══ Data for analysis ══
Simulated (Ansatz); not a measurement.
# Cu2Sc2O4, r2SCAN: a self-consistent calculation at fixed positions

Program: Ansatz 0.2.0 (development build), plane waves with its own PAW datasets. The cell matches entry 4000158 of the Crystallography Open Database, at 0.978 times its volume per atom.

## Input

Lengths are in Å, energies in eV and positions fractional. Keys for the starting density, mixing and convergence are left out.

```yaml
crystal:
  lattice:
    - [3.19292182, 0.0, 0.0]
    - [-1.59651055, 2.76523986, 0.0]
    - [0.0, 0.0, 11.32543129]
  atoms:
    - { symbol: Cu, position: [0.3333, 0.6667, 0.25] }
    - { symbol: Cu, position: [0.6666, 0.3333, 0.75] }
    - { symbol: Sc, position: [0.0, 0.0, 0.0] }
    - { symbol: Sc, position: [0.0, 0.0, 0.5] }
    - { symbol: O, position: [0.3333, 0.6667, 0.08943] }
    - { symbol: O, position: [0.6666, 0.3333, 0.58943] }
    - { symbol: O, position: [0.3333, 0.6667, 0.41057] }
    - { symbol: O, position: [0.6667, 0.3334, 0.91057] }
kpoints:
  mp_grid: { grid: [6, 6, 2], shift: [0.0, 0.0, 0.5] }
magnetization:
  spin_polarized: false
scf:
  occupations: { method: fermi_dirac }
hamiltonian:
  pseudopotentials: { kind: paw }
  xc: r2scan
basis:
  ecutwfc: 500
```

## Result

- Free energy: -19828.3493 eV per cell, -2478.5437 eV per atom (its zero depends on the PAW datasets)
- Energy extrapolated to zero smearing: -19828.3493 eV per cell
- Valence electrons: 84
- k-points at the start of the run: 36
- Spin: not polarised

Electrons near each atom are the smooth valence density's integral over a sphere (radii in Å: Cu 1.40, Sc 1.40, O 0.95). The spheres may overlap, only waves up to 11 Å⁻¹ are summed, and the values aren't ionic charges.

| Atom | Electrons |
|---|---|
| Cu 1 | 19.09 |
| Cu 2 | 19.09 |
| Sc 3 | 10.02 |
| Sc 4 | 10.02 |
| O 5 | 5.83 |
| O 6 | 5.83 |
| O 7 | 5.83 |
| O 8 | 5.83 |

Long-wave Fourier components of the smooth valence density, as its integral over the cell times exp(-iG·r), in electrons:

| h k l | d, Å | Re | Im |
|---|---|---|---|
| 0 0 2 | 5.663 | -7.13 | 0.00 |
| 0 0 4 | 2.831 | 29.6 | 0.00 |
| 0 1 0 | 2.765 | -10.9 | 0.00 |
═══

▶ **Brief**:
When the line with "1 | 19.09 |" is reached in the data above, begin copying, and stop after the line with "29.6 | 0.00 |"; copy each line exactly, both ends included.

▶ **Exercise answer**:
| Cu 1 | 19.09 |
| Cu 2 | 19.09 |
| Sc 3 | 10.02 |
| Sc 4 | 10.02 |
| O 5 | 5.83 |
| O 6 | 5.83 |
| O 7 | 5.83 |
| O 8 | 5.83 |

Long-wave Fourier components of the smooth valence density, as its integral over the cell times exp(-iG·r), in electrons:

| h k l | d, Å | Re | Im |
|---|---|---|---|
| 0 0 2 | 5.663 | -7.13 | 0.00 |
| 0 0 4 | 2.831 | 29.6 | 0.00 |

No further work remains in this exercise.